* [Extracted information]
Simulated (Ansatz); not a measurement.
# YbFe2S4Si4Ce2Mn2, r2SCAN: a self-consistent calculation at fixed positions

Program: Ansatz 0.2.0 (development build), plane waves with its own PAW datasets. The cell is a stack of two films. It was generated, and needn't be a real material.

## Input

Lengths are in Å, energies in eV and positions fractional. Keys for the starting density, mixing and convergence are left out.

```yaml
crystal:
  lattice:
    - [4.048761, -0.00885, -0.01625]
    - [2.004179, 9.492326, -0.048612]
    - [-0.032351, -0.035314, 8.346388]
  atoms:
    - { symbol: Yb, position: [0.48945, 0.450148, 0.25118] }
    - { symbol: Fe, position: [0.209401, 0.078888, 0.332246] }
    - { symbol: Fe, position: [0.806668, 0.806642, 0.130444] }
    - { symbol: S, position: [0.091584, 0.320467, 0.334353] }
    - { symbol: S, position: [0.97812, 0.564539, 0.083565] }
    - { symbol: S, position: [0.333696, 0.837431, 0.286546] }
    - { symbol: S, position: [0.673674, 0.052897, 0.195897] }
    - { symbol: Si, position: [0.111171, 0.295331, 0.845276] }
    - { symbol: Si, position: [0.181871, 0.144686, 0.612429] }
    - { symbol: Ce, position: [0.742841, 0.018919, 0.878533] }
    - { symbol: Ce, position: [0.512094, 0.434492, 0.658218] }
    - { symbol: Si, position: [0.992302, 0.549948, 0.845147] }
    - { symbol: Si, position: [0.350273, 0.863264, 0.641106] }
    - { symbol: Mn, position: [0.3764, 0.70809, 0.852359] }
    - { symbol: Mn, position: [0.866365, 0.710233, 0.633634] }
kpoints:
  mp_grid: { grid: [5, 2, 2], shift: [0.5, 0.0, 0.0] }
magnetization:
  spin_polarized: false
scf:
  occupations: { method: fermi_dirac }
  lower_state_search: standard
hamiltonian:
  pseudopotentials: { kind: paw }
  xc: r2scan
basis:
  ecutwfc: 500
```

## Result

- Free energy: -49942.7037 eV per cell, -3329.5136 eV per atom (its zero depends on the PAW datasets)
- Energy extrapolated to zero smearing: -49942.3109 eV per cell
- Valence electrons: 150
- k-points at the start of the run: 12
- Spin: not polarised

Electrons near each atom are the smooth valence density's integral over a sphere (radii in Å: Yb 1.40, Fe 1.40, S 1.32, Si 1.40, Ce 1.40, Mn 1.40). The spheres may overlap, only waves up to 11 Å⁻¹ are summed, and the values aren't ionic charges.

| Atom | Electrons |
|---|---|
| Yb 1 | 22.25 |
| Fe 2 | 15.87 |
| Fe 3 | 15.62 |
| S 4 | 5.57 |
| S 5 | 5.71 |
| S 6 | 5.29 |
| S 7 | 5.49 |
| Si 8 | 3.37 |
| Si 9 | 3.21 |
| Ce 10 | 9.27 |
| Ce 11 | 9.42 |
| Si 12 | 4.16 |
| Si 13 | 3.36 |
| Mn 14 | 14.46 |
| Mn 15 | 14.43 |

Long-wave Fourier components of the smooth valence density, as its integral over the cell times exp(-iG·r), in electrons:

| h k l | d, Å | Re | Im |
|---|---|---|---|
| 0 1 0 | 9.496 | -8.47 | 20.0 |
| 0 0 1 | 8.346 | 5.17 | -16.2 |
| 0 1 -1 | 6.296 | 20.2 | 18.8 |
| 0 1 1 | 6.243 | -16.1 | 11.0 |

* [Work request]
Exactly as they appear, please write out the lines from the opening of the listing above down to the line containing "1 | 22.25 |", with both end lines included.

* [Answer section]
Simulated (Ansatz); not a measurement.
# YbFe2S4Si4Ce2Mn2, r2SCAN: a self-consistent calculation at fixed positions

Program: Ansatz 0.2.0 (development build), plane waves with its own PAW datasets. The cell is a stack of two films. It was generated, and needn't be a real material.

## Input

Lengths are in Å, energies in eV and positions fractional. Keys for the starting density, mixing and convergence are left out.

```yaml
crystal:
  lattice:
    - [4.048761, -0.00885, -0.01625]
    - [2.004179, 9.492326, -0.048612]
    - [-0.032351, -0.035314, 8.346388]
  atoms:
    - { symbol: Yb, position: [0.48945, 0.450148, 0.25118] }
    - { symbol: Fe, position: [0.209401, 0.078888, 0.332246] }
    - { symbol: Fe, position: [0.806668, 0.806642, 0.130444] }
    - { symbol: S, position: [0.091584, 0.320467, 0.334353] }
    - { symbol: S, position: [0.97812, 0.564539, 0.083565] }
    - { symbol: S, position: [0.333696, 0.837431, 0.286546] }
    - { symbol: S, position: [0.673674, 0.052897, 0.195897] }
    - { symbol: Si, position: [0.111171, 0.295331, 0.845276] }
    - { symbol: Si, position: [0.181871, 0.144686, 0.612429] }
    - { symbol: Ce, position: [0.742841, 0.018919, 0.878533] }
    - { symbol: Ce, position: [0.512094, 0.434492, 0.658218] }
    - { symbol: Si, position: [0.992302, 0.549948, 0.845147] }
    - { symbol: Si, position: [0.350273, 0.863264, 0.641106] }
    - { symbol: Mn, position: [0.3764, 0.70809, 0.852359] }
    - { symbol: Mn, position: [0.866365, 0.710233, 0.633634] }
kpoints:
  mp_grid: { grid: [5, 2, 2], shift: [0.5, 0.0, 0.0] }
magnetization:
  spin_polarized: false
scf:
  occupations: { method: fermi_dirac }
  lower_state_search: standard
hamiltonian:
  pseudopotentials: { kind: paw }
  xc: r2scan
basis:
  ecutwfc: 500
```

## Result

- Free energy: -49942.7037 eV per cell, -3329.5136 eV per atom (its zero depends on the PAW datasets)
- Energy extrapolated to zero smearing: -49942.3109 eV per cell
- Valence electrons: 150
- k-points at the start of the run: 12
- Spin: not polarised

Electrons near each atom are the smooth valence density's integral over a sphere (radii in Å: Yb 1.40, Fe 1.40, S 1.32, Si 1.40, Ce 1.40, Mn 1.40). The spheres may overlap, only waves up to 11 Å⁻¹ are summed, and the values aren't ionic charges.

| Atom | Electrons |
|---|---|
| Yb 1 | 22.25 |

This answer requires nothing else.